=== Begin Enclosure ===

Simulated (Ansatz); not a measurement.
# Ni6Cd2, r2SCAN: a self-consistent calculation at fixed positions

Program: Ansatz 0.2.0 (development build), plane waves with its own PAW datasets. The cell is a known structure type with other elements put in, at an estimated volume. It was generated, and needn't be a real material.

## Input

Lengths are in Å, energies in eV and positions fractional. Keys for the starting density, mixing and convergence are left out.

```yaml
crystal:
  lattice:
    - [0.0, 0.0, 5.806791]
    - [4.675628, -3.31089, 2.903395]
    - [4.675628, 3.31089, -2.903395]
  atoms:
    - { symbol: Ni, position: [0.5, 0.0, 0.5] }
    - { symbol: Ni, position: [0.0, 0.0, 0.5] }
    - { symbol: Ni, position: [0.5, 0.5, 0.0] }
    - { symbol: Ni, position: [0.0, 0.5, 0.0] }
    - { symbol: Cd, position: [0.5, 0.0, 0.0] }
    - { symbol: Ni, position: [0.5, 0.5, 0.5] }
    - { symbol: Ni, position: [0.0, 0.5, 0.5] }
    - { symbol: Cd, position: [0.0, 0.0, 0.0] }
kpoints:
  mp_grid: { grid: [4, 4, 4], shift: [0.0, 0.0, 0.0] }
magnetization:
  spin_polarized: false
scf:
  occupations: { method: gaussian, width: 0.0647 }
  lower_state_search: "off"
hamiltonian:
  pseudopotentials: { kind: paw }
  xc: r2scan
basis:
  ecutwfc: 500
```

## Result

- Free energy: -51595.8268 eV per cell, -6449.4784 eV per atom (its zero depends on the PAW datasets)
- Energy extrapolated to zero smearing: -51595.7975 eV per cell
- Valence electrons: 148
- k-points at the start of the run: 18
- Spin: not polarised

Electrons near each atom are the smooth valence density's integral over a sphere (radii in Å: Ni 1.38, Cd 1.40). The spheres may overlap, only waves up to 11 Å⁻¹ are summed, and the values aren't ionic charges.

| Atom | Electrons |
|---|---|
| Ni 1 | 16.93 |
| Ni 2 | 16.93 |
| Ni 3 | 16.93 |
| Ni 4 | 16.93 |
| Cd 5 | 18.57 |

=== End Enclosure ===

REQUIRED ACTION: What you write must be the entries restated word for word, from the opening line through the one holding "4 | 16.93 |", with nothing else.

TASK RESULT:
Simulated (Ansatz); not a measurement.
# Ni6Cd2, r2SCAN: a self-consistent calculation at fixed positions

Program: Ansatz 0.2.0 (development build), plane waves with its own PAW datasets. The cell is a known structure type with other elements put in, at an estimated volume. It was generated, and needn't be a real material.

## Input

Lengths are in Å, energies in eV and positions fractional. Keys for the starting density, mixing and convergence are left out.

```yaml
crystal:
  lattice:
    - [0.0, 0.0, 5.806791]
    - [4.675628, -3.31089, 2.903395]
    - [4.675628, 3.31089, -2.903395]
  atoms:
    - { symbol: Ni, position: [0.5, 0.0, 0.5] }
    - { symbol: Ni, position: [0.0, 0.0, 0.5] }
    - { symbol: Ni, position: [0.5, 0.5, 0.0] }
    - { symbol: Ni, position: [0.0, 0.5, 0.0] }
    - { symbol: Cd, position: [0.5, 0.0, 0.0] }
    - { symbol: Ni, position: [0.5, 0.5, 0.5] }
    - { symbol: Ni, position: [0.0, 0.5, 0.5] }
    - { symbol: Cd, position: [0.0, 0.0, 0.0] }
kpoints:
  mp_grid: { grid: [4, 4, 4], shift: [0.0, 0.0, 0.0] }
magnetization:
  spin_polarized: false
scf:
  occupations: { method: gaussian, width: 0.0647 }
  lower_state_search: "off"
hamiltonian:
  pseudopotentials: { kind: paw }
  xc: r2scan
basis:
  ecutwfc: 500
```

## Result

- Free energy: -51595.8268 eV per cell, -6449.4784 eV per atom (its zero depends on the PAW datasets)
- Energy extrapolated to zero smearing: -51595.7975 eV per cell
- Valence electrons: 148
- k-points at the start of the run: 18
- Spin: not polarised

Electrons near each atom are the smooth valence density's integral over a sphere (radii in Å: Ni 1.38, Cd 1.40). The spheres may overlap, only waves up to 11 Å⁻¹ are summed, and the values aren't ionic charges.

| Atom | Electrons |
|---|---|
| Ni 1 | 16.93 |
| Ni 2 | 16.93 |
| Ni 3 | 16.93 |
| Ni 4 | 16.93 |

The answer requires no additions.